==== MATERIAL PROVIDED ====

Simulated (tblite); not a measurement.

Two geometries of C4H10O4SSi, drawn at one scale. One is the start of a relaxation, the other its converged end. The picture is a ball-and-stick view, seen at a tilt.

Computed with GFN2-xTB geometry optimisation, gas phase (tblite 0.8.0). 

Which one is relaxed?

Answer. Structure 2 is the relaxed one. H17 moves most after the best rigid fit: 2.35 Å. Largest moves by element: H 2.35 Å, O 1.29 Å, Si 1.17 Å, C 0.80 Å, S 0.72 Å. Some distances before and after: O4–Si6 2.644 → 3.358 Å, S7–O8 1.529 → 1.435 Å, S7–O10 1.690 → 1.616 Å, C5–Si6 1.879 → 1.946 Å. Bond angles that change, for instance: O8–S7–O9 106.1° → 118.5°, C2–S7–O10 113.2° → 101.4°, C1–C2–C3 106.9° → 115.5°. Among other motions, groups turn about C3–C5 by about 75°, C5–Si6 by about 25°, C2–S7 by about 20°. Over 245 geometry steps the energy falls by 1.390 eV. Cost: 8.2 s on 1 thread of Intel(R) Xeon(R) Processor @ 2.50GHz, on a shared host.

====

**WORK ORDER:** From the first line to the last, repeat the records exactly.

**WRITTEN ANSWER:**
Simulated (tblite); not a measurement.

Two geometries of C4H10O4SSi, drawn at one scale. One is the start of a relaxation, the other its converged end. The picture is a ball-and-stick view, seen at a tilt.

Computed with GFN2-xTB geometry optimisation, gas phase (tblite 0.8.0). 

Which one is relaxed?

Answer. Structure 2 is the relaxed one. H17 moves most after the best rigid fit: 2.35 Å. Largest moves by element: H 2.35 Å, O 1.29 Å, Si 1.17 Å, C 0.80 Å, S 0.72 Å. Some distances before and after: O4–Si6 2.644 → 3.358 Å, S7–O8 1.529 → 1.435 Å, S7–O10 1.690 → 1.616 Å, C5–Si6 1.879 → 1.946 Å. Bond angles that change, for instance: O8–S7–O9 106.1° → 118.5°, C2–S7–O10 113.2° → 101.4°, C1–C2–C3 106.9° → 115.5°. Among other motions, groups turn about C3–C5 by about 75°, C5–Si6 by about 25°, C2–S7 by about 20°. Over 245 geometry steps the energy falls by 1.390 eV. Cost: 8.2 s on 1 thread of Intel(R) Xeon(R) Processor @ 2.50GHz, on a shared host.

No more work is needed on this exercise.